- **Activity**
Return only the lines running from the top of the entries to the line with "Then −Δσ_ii/ε with", inclusive, exactly as written.

- **Extracted entries**
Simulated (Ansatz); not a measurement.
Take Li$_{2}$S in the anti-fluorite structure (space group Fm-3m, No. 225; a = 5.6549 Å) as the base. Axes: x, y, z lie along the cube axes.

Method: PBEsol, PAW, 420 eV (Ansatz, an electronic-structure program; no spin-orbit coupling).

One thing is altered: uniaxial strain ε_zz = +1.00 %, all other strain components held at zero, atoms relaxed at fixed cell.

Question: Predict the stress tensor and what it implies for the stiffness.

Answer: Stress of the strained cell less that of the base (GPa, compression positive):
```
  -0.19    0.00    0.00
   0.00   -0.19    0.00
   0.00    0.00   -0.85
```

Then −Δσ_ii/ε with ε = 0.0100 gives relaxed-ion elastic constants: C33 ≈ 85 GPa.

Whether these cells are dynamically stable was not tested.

- **Reply**
Simulated (Ansatz); not a measurement.
Take Li$_{2}$S in the anti-fluorite structure (space group Fm-3m, No. 225; a = 5.6549 Å) as the base. Axes: x, y, z lie along the cube axes.

Method: PBEsol, PAW, 420 eV (Ansatz, an electronic-structure program; no spin-orbit coupling).

One thing is altered: uniaxial strain ε_zz = +1.00 %, all other strain components held at zero, atoms relaxed at fixed cell.

Question: Predict the stress tensor and what it implies for the stiffness.

Answer: Stress of the strained cell less that of the base (GPa, compression positive):
```
  -0.19    0.00    0.00
   0.00   -0.19    0.00
   0.00    0.00   -0.85
```

Then −Δσ_ii/ε with ε = 0.0100 gives relaxed-ion elastic constants: C33 ≈ 85 GPa.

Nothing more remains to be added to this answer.